*** Data listing Section Begins ***

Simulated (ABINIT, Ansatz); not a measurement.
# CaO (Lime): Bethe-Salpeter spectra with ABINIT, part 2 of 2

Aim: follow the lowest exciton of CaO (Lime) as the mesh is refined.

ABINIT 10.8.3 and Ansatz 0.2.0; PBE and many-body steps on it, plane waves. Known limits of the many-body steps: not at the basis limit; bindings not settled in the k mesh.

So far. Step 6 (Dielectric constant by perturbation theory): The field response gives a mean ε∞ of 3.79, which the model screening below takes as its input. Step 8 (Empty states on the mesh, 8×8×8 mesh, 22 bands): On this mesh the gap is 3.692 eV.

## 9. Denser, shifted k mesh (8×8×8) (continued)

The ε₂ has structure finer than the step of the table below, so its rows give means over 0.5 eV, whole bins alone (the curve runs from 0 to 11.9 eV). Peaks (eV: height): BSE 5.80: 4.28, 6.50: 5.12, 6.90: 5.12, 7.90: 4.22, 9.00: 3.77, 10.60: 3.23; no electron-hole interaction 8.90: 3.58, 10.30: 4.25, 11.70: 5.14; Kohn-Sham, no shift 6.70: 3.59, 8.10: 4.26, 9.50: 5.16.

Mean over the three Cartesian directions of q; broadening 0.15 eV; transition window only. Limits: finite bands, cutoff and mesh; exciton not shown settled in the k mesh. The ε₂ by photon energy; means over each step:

*** Data listing Section Ends ***

• Brief: Type the records again in full, matching them exactly.

• Exercise response:
Simulated (ABINIT, Ansatz); not a measurement.
# CaO (Lime): Bethe-Salpeter spectra with ABINIT, part 2 of 2

Aim: follow the lowest exciton of CaO (Lime) as the mesh is refined.

ABINIT 10.8.3 and Ansatz 0.2.0; PBE and many-body steps on it, plane waves. Known limits of the many-body steps: not at the basis limit; bindings not settled in the k mesh.

So far. Step 6 (Dielectric constant by perturbation theory): The field response gives a mean ε∞ of 3.79, which the model screening below takes as its input. Step 8 (Empty states on the mesh, 8×8×8 mesh, 22 bands): On this mesh the gap is 3.692 eV.

## 9. Denser, shifted k mesh (8×8×8) (continued)

The ε₂ has structure finer than the step of the table below, so its rows give means over 0.5 eV, whole bins alone (the curve runs from 0 to 11.9 eV). Peaks (eV: height): BSE 5.80: 4.28, 6.50: 5.12, 6.90: 5.12, 7.90: 4.22, 9.00: 3.77, 10.60: 3.23; no electron-hole interaction 8.90: 3.58, 10.30: 4.25, 11.70: 5.14; Kohn-Sham, no shift 6.70: 3.59, 8.10: 4.26, 9.50: 5.16.

Mean over the three Cartesian directions of q; broadening 0.15 eV; transition window only. Limits: finite bands, cutoff and mesh; exciton not shown settled in the k mesh. The ε₂ by photon energy; means over each step:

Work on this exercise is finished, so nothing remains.